> [Required action] Transcribe the data in full, keeping each line exactly as it appears.

·····

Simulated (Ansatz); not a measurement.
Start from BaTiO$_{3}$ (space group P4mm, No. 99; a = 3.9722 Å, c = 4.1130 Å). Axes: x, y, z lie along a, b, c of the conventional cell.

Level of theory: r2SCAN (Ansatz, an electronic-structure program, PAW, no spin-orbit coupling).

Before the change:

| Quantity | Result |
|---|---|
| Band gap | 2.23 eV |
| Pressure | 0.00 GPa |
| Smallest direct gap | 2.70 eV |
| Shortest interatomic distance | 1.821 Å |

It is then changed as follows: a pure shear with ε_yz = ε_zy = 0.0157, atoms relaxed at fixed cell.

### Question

·····

> [Response box]
Simulated (Ansatz); not a measurement.
Start from BaTiO$_{3}$ (space group P4mm, No. 99; a = 3.9722 Å, c = 4.1130 Å). Axes: x, y, z lie along a, b, c of the conventional cell.

Level of theory: r2SCAN (Ansatz, an electronic-structure program, PAW, no spin-orbit coupling).

Before the change:

| Quantity | Result |
|---|---|
| Band gap | 2.23 eV |
| Pressure | 0.00 GPa |
| Smallest direct gap | 2.70 eV |
| Shortest interatomic distance | 1.821 Å |

It is then changed as follows: a pure shear with ε_yz = ε_zy = 0.0157, atoms relaxed at fixed cell.

### Question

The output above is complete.